▶ Activity
Write all of the lines below out again, exactly as they stand.

━━━ Extracted entries ━━━

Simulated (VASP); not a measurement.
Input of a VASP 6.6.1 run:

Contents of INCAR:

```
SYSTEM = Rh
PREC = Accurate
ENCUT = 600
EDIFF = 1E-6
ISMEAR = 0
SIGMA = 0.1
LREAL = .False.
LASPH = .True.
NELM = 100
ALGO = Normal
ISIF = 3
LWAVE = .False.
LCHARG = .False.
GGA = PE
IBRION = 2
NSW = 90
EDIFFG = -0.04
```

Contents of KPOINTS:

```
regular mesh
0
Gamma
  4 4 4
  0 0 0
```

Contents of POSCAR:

━━━

▶ Response area
Simulated (VASP); not a measurement.
Input of a VASP 6.6.1 run:

Contents of INCAR:

```
SYSTEM = Rh
PREC = Accurate
ENCUT = 600
EDIFF = 1E-6
ISMEAR = 0
SIGMA = 0.1
LREAL = .False.
LASPH = .True.
NELM = 100
ALGO = Normal
ISIF = 3
LWAVE = .False.
LCHARG = .False.
GGA = PE
IBRION = 2
NSW = 90
EDIFFG = -0.04
```

Contents of KPOINTS:

```
regular mesh
0
Gamma
  4 4 4
  0 0 0
```

Contents of POSCAR:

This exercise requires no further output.